** Data under study **
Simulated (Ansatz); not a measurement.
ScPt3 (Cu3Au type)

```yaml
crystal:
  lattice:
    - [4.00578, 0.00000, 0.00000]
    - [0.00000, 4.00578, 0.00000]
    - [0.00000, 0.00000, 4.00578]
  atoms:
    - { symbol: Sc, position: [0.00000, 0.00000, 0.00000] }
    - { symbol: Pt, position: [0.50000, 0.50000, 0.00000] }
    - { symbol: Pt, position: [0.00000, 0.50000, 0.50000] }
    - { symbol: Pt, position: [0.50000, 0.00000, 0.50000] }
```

** Work instruction **
Your answer should be the full listing, copied exactly.

** Expected answer **
Simulated (Ansatz); not a measurement.
ScPt3 (Cu3Au type)

```yaml
crystal:
  lattice:
    - [4.00578, 0.00000, 0.00000]
    - [0.00000, 4.00578, 0.00000]
    - [0.00000, 0.00000, 4.00578]
  atoms:
    - { symbol: Sc, position: [0.00000, 0.00000, 0.00000] }
    - { symbol: Pt, position: [0.50000, 0.50000, 0.00000] }
    - { symbol: Pt, position: [0.00000, 0.50000, 0.50000] }
    - { symbol: Pt, position: [0.50000, 0.00000, 0.50000] }
```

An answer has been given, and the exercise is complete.